※ ※ ※

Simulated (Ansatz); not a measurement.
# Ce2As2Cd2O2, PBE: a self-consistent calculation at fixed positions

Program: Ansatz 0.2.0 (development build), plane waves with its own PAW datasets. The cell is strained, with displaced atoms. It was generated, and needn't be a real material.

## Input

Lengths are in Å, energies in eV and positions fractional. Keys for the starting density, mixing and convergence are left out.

※ ※ ※

◆ **Action item**
What is needed is an exact copy of the entries above, from the first line through the line holding "# Ce2As2Cd2O2, PBE: a", with both of those lines kept; please give nothing else.

◆ **Your solution**
Simulated (Ansatz); not a measurement.
# Ce2As2Cd2O2, PBE: a self-consistent calculation at fixed positions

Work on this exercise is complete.